ASSIGNED TASK: Only one stretch of the listing below is wanted. Begin at the line that has "Level of this", stop after the line that has "Numbers of over", and repeat every line in between exactly.

DATA SUPPLIED:
[Start of Attachment]
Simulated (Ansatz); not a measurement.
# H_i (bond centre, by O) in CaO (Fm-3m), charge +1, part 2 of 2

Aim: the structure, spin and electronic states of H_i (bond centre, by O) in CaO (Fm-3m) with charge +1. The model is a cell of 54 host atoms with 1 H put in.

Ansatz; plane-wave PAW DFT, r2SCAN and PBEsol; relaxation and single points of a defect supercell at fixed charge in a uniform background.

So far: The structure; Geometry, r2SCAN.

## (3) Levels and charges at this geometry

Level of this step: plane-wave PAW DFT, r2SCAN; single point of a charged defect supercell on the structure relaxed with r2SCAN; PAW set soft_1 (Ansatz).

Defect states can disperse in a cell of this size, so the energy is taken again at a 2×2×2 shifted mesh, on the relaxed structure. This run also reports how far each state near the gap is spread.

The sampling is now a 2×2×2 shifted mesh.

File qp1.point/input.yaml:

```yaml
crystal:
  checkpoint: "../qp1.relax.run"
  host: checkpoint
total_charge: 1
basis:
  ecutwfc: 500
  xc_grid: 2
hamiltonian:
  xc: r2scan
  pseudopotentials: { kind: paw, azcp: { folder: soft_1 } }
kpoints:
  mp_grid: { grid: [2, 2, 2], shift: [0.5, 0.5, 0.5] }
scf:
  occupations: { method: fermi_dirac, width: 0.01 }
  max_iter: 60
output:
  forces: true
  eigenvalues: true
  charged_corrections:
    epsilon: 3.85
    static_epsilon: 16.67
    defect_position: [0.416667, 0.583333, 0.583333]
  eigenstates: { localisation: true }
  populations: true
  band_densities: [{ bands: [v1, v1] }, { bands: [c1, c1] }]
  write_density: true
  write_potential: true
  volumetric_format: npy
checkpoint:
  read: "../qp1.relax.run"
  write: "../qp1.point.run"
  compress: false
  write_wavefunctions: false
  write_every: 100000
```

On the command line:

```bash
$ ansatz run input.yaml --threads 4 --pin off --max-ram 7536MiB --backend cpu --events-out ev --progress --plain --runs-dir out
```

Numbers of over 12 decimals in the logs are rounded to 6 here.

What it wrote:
[End of Attachment]

EXPECTED ANSWER:
Level of this step: plane-wave PAW DFT, r2SCAN; single point of a charged defect supercell on the structure relaxed with r2SCAN; PAW set soft_1 (Ansatz).

Defect states can disperse in a cell of this size, so the energy is taken again at a 2×2×2 shifted mesh, on the relaxed structure. This run also reports how far each state near the gap is spread.

The sampling is now a 2×2×2 shifted mesh.

File qp1.point/input.yaml:

```yaml
crystal:
  checkpoint: "../qp1.relax.run"
  host: checkpoint
total_charge: 1
basis:
  ecutwfc: 500
  xc_grid: 2
hamiltonian:
  xc: r2scan
  pseudopotentials: { kind: paw, azcp: { folder: soft_1 } }
kpoints:
  mp_grid: { grid: [2, 2, 2], shift: [0.5, 0.5, 0.5] }
scf:
  occupations: { method: fermi_dirac, width: 0.01 }
  max_iter: 60
output:
  forces: true
  eigenvalues: true
  charged_corrections:
    epsilon: 3.85
    static_epsilon: 16.67
    defect_position: [0.416667, 0.583333, 0.583333]
  eigenstates: { localisation: true }
  populations: true
  band_densities: [{ bands: [v1, v1] }, { bands: [c1, c1] }]
  write_density: true
  write_potential: true
  volumetric_format: npy
checkpoint:
  read: "../qp1.relax.run"
  write: "../qp1.point.run"
  compress: false
  write_wavefunctions: false
  write_every: 100000
```

On the command line:

```bash
$ ansatz run input.yaml --threads 4 --pin off --max-ram 7536MiB --backend cpu --events-out ev --progress --plain --runs-dir out
```

Numbers of over 12 decimals in the logs are rounded to 6 here.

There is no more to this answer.